- _ASSIGNED TASK_: All entries below are to be duplicated verbatim.

[RECORDED INFORMATION — start]
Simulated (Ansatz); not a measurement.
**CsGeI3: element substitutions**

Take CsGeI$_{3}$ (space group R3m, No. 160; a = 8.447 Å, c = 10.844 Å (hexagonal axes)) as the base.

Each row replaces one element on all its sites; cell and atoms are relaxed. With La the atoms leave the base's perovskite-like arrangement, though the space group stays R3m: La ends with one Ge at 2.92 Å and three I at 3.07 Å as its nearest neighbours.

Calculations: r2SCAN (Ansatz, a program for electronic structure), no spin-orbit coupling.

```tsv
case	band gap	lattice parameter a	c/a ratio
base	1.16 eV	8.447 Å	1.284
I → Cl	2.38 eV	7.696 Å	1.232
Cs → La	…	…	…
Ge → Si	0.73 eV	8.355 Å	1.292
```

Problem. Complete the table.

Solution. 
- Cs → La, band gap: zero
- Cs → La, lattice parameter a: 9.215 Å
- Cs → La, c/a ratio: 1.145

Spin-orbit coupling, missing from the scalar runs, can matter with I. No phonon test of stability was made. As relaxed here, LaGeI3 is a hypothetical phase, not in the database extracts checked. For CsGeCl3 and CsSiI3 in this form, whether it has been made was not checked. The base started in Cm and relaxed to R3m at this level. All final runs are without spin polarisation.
[RECORDED INFORMATION — finish]

- _RESPONSE BOX_:
Simulated (Ansatz); not a measurement.
**CsGeI3: element substitutions**

Take CsGeI$_{3}$ (space group R3m, No. 160; a = 8.447 Å, c = 10.844 Å (hexagonal axes)) as the base.

Each row replaces one element on all its sites; cell and atoms are relaxed. With La the atoms leave the base's perovskite-like arrangement, though the space group stays R3m: La ends with one Ge at 2.92 Å and three I at 3.07 Å as its nearest neighbours.

Calculations: r2SCAN (Ansatz, a program for electronic structure), no spin-orbit coupling.

```tsv
case	band gap	lattice parameter a	c/a ratio
base	1.16 eV	8.447 Å	1.284
I → Cl	2.38 eV	7.696 Å	1.232
Cs → La	…	…	…
Ge → Si	0.73 eV	8.355 Å	1.292
```

Problem. Complete the table.

Solution. 
- Cs → La, band gap: zero
- Cs → La, lattice parameter a: 9.215 Å
- Cs → La, c/a ratio: 1.145

Spin-orbit coupling, missing from the scalar runs, can matter with I. No phonon test of stability was made. As relaxed here, LaGeI3 is a hypothetical phase, not in the database extracts checked. For CsGeCl3 and CsSiI3 in this form, whether it has been made was not checked. The base started in Cm and relaxed to R3m at this level. All final runs are without spin polarisation.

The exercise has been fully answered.